Brief:
When the line containing "In r²SCAN (plane" appears in the data below, begin copying there and stop only after the line containing "Electronic character: metallic (no gap).".

##### Extracted data #####
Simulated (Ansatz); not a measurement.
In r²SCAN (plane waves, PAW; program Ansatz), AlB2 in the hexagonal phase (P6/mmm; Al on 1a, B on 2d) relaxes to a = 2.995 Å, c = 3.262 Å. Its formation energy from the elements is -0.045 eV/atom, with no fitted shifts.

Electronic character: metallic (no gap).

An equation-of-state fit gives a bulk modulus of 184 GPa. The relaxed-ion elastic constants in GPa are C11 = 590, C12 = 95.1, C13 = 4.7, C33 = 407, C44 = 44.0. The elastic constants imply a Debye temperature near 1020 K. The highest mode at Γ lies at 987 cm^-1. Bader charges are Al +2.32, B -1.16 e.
#####

Response box:
In r²SCAN (plane waves, PAW; program Ansatz), AlB2 in the hexagonal phase (P6/mmm; Al on 1a, B on 2d) relaxes to a = 2.995 Å, c = 3.262 Å. Its formation energy from the elements is -0.045 eV/atom, with no fitted shifts.

Electronic character: metallic (no gap).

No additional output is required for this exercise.